[Action item]
Copy, word for word, the lines of the entries below between the one with "dH of formation" and the one with "log10 Q_i: SiCl4", inclusive, and leave out everything else.

[Excerpted data]
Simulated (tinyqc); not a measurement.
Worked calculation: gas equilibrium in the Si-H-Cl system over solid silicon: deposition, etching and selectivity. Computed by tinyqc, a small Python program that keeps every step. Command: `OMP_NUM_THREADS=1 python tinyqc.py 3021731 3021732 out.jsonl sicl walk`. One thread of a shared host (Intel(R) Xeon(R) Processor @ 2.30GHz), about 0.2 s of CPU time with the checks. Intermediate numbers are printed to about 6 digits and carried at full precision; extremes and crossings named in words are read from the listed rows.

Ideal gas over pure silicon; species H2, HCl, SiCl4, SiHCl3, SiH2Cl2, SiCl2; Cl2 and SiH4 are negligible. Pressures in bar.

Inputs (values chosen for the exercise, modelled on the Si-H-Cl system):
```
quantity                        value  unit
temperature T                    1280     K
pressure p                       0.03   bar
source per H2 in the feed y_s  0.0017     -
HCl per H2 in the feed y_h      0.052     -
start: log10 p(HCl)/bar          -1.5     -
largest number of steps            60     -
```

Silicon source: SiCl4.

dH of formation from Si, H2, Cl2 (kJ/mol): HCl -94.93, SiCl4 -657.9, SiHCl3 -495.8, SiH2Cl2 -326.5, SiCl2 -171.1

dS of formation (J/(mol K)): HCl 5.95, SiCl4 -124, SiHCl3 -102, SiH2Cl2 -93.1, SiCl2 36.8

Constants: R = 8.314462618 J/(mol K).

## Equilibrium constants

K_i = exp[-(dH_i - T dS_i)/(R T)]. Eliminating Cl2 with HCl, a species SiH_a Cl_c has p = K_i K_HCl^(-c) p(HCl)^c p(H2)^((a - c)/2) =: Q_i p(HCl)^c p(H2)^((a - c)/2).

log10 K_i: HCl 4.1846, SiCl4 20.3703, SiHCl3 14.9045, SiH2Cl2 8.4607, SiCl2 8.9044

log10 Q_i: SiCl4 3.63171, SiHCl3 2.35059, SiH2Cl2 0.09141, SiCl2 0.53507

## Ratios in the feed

[Exercise answer]
dH of formation from Si, H2, Cl2 (kJ/mol): HCl -94.93, SiCl4 -657.9, SiHCl3 -495.8, SiH2Cl2 -326.5, SiCl2 -171.1

dS of formation (J/(mol K)): HCl 5.95, SiCl4 -124, SiHCl3 -102, SiH2Cl2 -93.1, SiCl2 36.8

Constants: R = 8.314462618 J/(mol K).

## Equilibrium constants

K_i = exp[-(dH_i - T dS_i)/(R T)]. Eliminating Cl2 with HCl, a species SiH_a Cl_c has p = K_i K_HCl^(-c) p(HCl)^c p(H2)^((a - c)/2) =: Q_i p(HCl)^c p(H2)^((a - c)/2).

log10 K_i: HCl 4.1846, SiCl4 20.3703, SiHCl3 14.9045, SiH2Cl2 8.4607, SiCl2 8.9044

log10 Q_i: SiCl4 3.63171, SiHCl3 2.35059, SiH2Cl2 0.09141, SiCl2 0.53507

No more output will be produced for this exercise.